ASSIGNED TASK: The lines from the start of the data up to and including the one with "Method: DFT, PBE, dispersion" should be returned exactly, and nothing else.

EXTRACTED DATA:
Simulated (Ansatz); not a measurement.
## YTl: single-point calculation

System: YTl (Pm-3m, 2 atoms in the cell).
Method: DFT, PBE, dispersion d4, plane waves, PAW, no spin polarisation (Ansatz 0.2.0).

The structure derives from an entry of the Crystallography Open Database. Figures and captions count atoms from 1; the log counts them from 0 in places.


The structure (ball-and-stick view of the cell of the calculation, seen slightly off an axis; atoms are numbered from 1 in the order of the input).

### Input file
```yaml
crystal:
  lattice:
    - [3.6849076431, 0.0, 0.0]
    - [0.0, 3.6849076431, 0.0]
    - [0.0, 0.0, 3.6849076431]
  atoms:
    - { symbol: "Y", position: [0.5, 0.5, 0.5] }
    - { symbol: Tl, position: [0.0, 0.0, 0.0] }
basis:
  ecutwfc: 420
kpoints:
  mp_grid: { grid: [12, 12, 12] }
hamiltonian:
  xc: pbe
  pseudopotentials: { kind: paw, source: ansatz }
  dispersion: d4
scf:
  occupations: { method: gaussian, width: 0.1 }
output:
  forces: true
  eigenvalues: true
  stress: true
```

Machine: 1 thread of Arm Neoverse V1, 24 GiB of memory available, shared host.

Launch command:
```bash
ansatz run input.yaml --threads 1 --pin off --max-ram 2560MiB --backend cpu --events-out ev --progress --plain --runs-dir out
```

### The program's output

EXPECTED ANSWER:
Simulated (Ansatz); not a measurement.
## YTl: single-point calculation

System: YTl (Pm-3m, 2 atoms in the cell).
Method: DFT, PBE, dispersion d4, plane waves, PAW, no spin polarisation (Ansatz 0.2.0).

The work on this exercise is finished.